:: Material provided ::

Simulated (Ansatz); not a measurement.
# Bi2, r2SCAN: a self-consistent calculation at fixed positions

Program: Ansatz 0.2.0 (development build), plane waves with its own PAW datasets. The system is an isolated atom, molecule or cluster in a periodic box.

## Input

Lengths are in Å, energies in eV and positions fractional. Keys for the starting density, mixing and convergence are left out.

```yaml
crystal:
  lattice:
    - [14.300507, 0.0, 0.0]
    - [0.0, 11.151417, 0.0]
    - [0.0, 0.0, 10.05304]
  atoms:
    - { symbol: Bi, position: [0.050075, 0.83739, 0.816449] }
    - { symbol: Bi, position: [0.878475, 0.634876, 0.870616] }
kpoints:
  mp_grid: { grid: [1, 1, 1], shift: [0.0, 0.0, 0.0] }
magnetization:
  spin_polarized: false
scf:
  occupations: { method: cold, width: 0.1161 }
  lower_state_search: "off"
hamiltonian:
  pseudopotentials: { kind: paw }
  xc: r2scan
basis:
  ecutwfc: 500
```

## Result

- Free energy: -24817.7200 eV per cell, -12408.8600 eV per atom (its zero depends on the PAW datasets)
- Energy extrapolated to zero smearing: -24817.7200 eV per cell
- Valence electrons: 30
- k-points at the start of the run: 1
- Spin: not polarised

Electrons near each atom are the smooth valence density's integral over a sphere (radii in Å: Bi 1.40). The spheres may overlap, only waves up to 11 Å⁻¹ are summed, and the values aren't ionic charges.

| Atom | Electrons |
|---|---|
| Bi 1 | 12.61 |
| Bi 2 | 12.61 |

:::

▶ _Assigned task_
Type out the records above again, exactly the same.

▶ _Response box_
Simulated (Ansatz); not a measurement.
# Bi2, r2SCAN: a self-consistent calculation at fixed positions

Program: Ansatz 0.2.0 (development build), plane waves with its own PAW datasets. The system is an isolated atom, molecule or cluster in a periodic box.

## Input

Lengths are in Å, energies in eV and positions fractional. Keys for the starting density, mixing and convergence are left out.

```yaml
crystal:
  lattice:
    - [14.300507, 0.0, 0.0]
    - [0.0, 11.151417, 0.0]
    - [0.0, 0.0, 10.05304]
  atoms:
    - { symbol: Bi, position: [0.050075, 0.83739, 0.816449] }
    - { symbol: Bi, position: [0.878475, 0.634876, 0.870616] }
kpoints:
  mp_grid: { grid: [1, 1, 1], shift: [0.0, 0.0, 0.0] }
magnetization:
  spin_polarized: false
scf:
  occupations: { method: cold, width: 0.1161 }
  lower_state_search: "off"
hamiltonian:
  pseudopotentials: { kind: paw }
  xc: r2scan
basis:
  ecutwfc: 500
```

## Result

- Free energy: -24817.7200 eV per cell, -12408.8600 eV per atom (its zero depends on the PAW datasets)
- Energy extrapolated to zero smearing: -24817.7200 eV per cell
- Valence electrons: 30
- k-points at the start of the run: 1
- Spin: not polarised

Electrons near each atom are the smooth valence density's integral over a sphere (radii in Å: Bi 1.40). The spheres may overlap, only waves up to 11 Å⁻¹ are summed, and the values aren't ionic charges.

| Atom | Electrons |
|---|---|
| Bi 1 | 12.61 |
| Bi 2 | 12.61 |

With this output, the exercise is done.